__Activity__.
Would you please retype, exactly, the lines of the listing below between the line with "Run report: At, pseudopotential generation" and the line with "- method: ONCV", inclusive?

__Record excerpts__.
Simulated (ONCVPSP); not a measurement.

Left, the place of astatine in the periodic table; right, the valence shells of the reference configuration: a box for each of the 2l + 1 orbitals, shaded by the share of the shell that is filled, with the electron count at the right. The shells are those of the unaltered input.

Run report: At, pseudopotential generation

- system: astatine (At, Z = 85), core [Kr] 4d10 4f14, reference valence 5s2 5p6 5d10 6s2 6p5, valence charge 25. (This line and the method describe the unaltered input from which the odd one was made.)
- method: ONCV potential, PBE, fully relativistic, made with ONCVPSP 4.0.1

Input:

__Response__.
Run report: At, pseudopotential generation

- system: astatine (At, Z = 85), core [Kr] 4d10 4f14, reference valence 5s2 5p6 5d10 6s2 6p5, valence charge 25. (This line and the method describe the unaltered input from which the odd one was made.)
- method: ONCV potential, PBE, fully relativistic, made with ONCVPSP 4.0.1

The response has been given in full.